#### WORK ORDER
When the line with "Runs of 1T-PbF₂" is reached, include it and stop; before that, copy each line of the listing exactly from the first.

________

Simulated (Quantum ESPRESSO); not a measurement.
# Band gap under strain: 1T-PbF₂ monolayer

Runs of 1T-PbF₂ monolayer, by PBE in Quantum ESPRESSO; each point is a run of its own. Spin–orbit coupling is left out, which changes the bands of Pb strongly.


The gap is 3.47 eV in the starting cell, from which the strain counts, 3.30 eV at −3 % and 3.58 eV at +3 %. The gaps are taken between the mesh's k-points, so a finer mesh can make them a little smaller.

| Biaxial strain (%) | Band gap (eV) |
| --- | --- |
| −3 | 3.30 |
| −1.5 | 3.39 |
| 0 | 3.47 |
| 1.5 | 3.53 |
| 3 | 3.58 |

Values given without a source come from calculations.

________

#### RESPONSE AREA
Simulated (Quantum ESPRESSO); not a measurement.
# Band gap under strain: 1T-PbF₂ monolayer

Runs of 1T-PbF₂ monolayer, by PBE in Quantum ESPRESSO; each point is a run of its own. Spin–orbit coupling is left out, which changes the bands of Pb strongly.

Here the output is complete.